(Data extracts Opens)

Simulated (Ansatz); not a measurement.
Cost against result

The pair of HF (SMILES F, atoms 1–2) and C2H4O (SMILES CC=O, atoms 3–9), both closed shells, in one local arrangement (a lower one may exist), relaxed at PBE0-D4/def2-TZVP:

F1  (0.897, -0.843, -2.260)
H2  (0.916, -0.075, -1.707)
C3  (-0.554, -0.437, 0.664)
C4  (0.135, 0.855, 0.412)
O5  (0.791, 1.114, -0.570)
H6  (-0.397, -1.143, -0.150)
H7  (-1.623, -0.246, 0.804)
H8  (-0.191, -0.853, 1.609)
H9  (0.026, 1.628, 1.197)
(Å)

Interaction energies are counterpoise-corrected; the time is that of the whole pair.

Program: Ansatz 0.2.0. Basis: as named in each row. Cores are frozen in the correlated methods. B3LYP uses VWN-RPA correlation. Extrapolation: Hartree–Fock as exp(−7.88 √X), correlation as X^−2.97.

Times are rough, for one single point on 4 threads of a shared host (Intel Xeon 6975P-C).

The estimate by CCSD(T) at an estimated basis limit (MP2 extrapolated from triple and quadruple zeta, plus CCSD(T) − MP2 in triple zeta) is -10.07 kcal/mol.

(Data extracts Closes)

An exact repeat of all the records is required.

• Answer area:
Simulated (Ansatz); not a measurement.
Cost against result

The pair of HF (SMILES F, atoms 1–2) and C2H4O (SMILES CC=O, atoms 3–9), both closed shells, in one local arrangement (a lower one may exist), relaxed at PBE0-D4/def2-TZVP:

F1  (0.897, -0.843, -2.260)
H2  (0.916, -0.075, -1.707)
C3  (-0.554, -0.437, 0.664)
C4  (0.135, 0.855, 0.412)
O5  (0.791, 1.114, -0.570)
H6  (-0.397, -1.143, -0.150)
H7  (-1.623, -0.246, 0.804)
H8  (-0.191, -0.853, 1.609)
H9  (0.026, 1.628, 1.197)
(Å)

Interaction energies are counterpoise-corrected; the time is that of the whole pair.

Program: Ansatz 0.2.0. Basis: as named in each row. Cores are frozen in the correlated methods. B3LYP uses VWN-RPA correlation. Extrapolation: Hartree–Fock as exp(−7.88 √X), correlation as X^−2.97.

Times are rough, for one single point on 4 threads of a shared host (Intel Xeon 6975P-C).

The estimate by CCSD(T) at an estimated basis limit (MP2 extrapolated from triple and quadruple zeta, plus CCSD(T) − MP2 in triple zeta) is -10.07 kcal/mol.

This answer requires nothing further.